[Required action]: Going down the data below, set down exactly the line with "### Mechanics" and each line after it through the line with "The first step"; no other lines.

*** Block opens ***

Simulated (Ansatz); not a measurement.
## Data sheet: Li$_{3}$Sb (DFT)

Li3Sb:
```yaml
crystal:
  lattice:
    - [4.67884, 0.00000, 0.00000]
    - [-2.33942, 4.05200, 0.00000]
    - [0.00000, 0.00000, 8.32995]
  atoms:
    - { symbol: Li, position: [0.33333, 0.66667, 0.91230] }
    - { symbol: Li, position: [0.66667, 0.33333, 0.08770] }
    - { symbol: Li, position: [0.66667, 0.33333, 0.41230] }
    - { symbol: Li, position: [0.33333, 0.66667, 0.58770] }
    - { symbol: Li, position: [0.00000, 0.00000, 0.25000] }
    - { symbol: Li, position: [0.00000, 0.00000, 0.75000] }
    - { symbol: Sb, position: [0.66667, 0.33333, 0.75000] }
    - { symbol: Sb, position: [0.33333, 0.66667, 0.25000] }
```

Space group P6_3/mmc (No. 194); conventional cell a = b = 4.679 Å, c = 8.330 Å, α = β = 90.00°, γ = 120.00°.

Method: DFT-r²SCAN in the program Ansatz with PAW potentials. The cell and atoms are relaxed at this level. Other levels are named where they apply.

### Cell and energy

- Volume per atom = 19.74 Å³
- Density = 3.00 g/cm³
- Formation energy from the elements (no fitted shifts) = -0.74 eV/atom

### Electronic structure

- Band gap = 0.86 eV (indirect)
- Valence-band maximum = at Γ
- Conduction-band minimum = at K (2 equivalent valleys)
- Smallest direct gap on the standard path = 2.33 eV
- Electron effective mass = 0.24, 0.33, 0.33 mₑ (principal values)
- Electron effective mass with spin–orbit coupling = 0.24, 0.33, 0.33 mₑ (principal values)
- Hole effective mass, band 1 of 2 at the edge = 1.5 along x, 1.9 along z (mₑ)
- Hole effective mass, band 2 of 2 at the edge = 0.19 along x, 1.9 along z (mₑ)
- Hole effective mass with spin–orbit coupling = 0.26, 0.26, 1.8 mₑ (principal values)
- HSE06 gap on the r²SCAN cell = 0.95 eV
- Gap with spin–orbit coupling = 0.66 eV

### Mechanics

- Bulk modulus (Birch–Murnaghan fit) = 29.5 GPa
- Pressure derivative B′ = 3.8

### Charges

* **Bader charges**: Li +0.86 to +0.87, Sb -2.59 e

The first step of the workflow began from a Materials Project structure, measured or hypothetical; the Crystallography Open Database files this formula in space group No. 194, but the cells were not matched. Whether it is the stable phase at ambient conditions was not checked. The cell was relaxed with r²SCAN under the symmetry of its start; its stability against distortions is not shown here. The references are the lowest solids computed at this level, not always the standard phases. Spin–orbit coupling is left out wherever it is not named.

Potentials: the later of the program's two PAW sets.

*** Block closes ***

[Your solution]:
### Mechanics

- Bulk modulus (Birch–Murnaghan fit) = 29.5 GPa
- Pressure derivative B′ = 3.8

### Charges

* **Bader charges**: Li +0.86 to +0.87, Sb -2.59 e

The first step of the workflow began from a Materials Project structure, measured or hypothetical; the Crystallography Open Database files this formula in space group No. 194, but the cells were not matched. Whether it is the stable phase at ambient conditions was not checked. The cell was relaxed with r²SCAN under the symmetry of its start; its stability against distortions is not shown here. The references are the lowest solids computed at this level, not always the standard phases. Spin–orbit coupling is left out wherever it is not named.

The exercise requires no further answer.